________________________________________
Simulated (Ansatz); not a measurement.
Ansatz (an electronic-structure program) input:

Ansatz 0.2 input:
________________________________________

TASK ITEM>
Please restate every record shown above, word for word.

WRITTEN SOLUTION>
Simulated (Ansatz); not a measurement.
Ansatz (an electronic-structure program) input:

Ansatz 0.2 input:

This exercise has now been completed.